Requirement: Below are some records; write them all out again exactly.

Source material:
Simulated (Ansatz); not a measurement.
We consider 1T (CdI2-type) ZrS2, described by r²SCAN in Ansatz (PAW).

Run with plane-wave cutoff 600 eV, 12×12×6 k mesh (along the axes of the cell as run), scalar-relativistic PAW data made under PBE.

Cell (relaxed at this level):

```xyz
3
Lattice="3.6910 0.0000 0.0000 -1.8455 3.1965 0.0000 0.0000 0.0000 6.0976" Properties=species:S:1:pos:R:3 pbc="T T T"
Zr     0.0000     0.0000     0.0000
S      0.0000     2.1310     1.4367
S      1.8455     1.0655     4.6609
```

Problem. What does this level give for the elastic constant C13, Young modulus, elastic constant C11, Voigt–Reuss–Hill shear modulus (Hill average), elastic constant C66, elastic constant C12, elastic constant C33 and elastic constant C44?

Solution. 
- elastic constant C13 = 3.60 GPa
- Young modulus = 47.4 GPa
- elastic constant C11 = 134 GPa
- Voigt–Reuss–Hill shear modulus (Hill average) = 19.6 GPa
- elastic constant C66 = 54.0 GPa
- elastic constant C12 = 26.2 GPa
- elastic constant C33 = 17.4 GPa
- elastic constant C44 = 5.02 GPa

Exercise answer:
Simulated (Ansatz); not a measurement.
We consider 1T (CdI2-type) ZrS2, described by r²SCAN in Ansatz (PAW).

Run with plane-wave cutoff 600 eV, 12×12×6 k mesh (along the axes of the cell as run), scalar-relativistic PAW data made under PBE.

Cell (relaxed at this level):

```xyz
3
Lattice="3.6910 0.0000 0.0000 -1.8455 3.1965 0.0000 0.0000 0.0000 6.0976" Properties=species:S:1:pos:R:3 pbc="T T T"
Zr     0.0000     0.0000     0.0000
S      0.0000     2.1310     1.4367
S      1.8455     1.0655     4.6609
```

Problem. What does this level give for the elastic constant C13, Young modulus, elastic constant C11, Voigt–Reuss–Hill shear modulus (Hill average), elastic constant C66, elastic constant C12, elastic constant C33 and elastic constant C44?

Solution. 
- elastic constant C13 = 3.60 GPa
- Young modulus = 47.4 GPa
- elastic constant C11 = 134 GPa
- Voigt–Reuss–Hill shear modulus (Hill average) = 19.6 GPa
- elastic constant C66 = 54.0 GPa
- elastic constant C12 = 26.2 GPa
- elastic constant C33 = 17.4 GPa
- elastic constant C44 = 5.02 GPa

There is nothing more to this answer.